### Required action
Whatever the records below hold, copy it all out exactly.

### Entries provided
· · · ·
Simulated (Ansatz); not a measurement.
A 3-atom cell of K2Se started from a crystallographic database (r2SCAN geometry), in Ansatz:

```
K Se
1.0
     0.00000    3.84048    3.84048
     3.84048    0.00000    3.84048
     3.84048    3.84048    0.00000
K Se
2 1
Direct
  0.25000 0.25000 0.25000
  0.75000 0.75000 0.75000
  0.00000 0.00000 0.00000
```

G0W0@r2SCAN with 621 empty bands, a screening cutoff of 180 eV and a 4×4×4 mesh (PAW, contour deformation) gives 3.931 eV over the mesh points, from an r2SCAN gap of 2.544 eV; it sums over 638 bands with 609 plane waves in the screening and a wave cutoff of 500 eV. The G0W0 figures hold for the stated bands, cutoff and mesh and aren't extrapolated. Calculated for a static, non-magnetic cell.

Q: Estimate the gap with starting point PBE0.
· · · ·

### Written response
Simulated (Ansatz); not a measurement.
A 3-atom cell of K2Se started from a crystallographic database (r2SCAN geometry), in Ansatz:

```
K Se
1.0
     0.00000    3.84048    3.84048
     3.84048    0.00000    3.84048
     3.84048    3.84048    0.00000
K Se
2 1
Direct
  0.25000 0.25000 0.25000
  0.75000 0.75000 0.75000
  0.00000 0.00000 0.00000
```

G0W0@r2SCAN with 621 empty bands, a screening cutoff of 180 eV and a 4×4×4 mesh (PAW, contour deformation) gives 3.931 eV over the mesh points, from an r2SCAN gap of 2.544 eV; it sums over 638 bands with 609 plane waves in the screening and a wave cutoff of 500 eV. The G0W0 figures hold for the stated bands, cutoff and mesh and aren't extrapolated. Calculated for a static, non-magnetic cell.

Q: Estimate the gap with starting point PBE0.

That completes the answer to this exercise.